Work request ▸
Would you output the entries below only from the line containing "## Step 1: The system as given" through the line containing "Bond lengths: C1–N2", exactly as they stand and with both ends included?

Record set ▸
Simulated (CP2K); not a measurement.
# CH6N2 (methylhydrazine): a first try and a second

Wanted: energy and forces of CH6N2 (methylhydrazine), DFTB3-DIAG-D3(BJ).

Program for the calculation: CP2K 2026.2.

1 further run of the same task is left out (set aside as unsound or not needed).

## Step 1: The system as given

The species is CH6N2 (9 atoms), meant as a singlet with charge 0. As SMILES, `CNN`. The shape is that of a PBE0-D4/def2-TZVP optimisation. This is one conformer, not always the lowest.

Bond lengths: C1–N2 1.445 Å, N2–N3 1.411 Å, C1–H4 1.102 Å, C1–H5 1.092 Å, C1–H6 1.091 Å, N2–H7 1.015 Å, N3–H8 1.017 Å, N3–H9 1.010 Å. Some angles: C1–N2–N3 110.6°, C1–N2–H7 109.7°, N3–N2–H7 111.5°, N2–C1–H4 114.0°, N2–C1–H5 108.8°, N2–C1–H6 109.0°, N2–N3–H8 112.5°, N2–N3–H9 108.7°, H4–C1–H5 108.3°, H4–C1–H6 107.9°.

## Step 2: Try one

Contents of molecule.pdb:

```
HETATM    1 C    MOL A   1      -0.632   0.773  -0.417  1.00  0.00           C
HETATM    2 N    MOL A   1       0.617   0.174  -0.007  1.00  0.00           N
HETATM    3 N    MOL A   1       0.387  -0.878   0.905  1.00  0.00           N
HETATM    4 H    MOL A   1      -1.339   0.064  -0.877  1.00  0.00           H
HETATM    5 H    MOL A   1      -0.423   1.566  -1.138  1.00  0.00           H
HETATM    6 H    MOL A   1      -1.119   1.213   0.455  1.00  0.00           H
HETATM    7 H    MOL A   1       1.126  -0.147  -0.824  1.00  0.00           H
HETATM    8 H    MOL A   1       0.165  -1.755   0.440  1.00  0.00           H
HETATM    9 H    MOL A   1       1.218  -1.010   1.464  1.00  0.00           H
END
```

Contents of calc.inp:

Answer box ▸
## Step 1: The system as given

The species is CH6N2 (9 atoms), meant as a singlet with charge 0. As SMILES, `CNN`. The shape is that of a PBE0-D4/def2-TZVP optimisation. This is one conformer, not always the lowest.

Bond lengths: C1–N2 1.445 Å, N2–N3 1.411 Å, C1–H4 1.102 Å, C1–H5 1.092 Å, C1–H6 1.091 Å, N2–H7 1.015 Å, N3–H8 1.017 Å, N3–H9 1.010 Å. Some angles: C1–N2–N3 110.6°, C1–N2–H7 109.7°, N3–N2–H7 111.5°, N2–C1–H4 114.0°, N2–C1–H5 108.8°, N2–C1–H6 109.0°, N2–N3–H8 112.5°, N2–N3–H9 108.7°, H4–C1–H5 108.3°, H4–C1–H6 107.9°.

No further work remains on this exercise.